DATA EXCERPTS —
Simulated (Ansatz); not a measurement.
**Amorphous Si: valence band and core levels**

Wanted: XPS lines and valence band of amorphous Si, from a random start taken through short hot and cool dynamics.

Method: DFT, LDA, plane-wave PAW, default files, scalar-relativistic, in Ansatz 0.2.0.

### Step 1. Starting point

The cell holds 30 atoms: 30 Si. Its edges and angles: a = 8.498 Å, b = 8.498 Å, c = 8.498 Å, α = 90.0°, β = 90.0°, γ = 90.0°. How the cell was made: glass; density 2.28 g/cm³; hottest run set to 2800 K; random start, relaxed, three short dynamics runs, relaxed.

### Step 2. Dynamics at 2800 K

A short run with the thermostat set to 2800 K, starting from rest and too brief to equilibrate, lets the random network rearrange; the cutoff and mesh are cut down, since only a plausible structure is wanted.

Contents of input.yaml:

ACTIVITY —
Could you please retype the lines from the start of the data through the line with "The cell holds", both included, and nothing else?

RESPONSE BOX —
Simulated (Ansatz); not a measurement.
**Amorphous Si: valence band and core levels**

Wanted: XPS lines and valence band of amorphous Si, from a random start taken through short hot and cool dynamics.

Method: DFT, LDA, plane-wave PAW, default files, scalar-relativistic, in Ansatz 0.2.0.

### Step 1. Starting point

The cell holds 30 atoms: 30 Si. Its edges and angles: a = 8.498 Å, b = 8.498 Å, c = 8.498 Å, α = 90.0°, β = 90.0°, γ = 90.0°. How the cell was made: glass; density 2.28 g/cm³; hottest run set to 2800 K; random start, relaxed, three short dynamics runs, relaxed.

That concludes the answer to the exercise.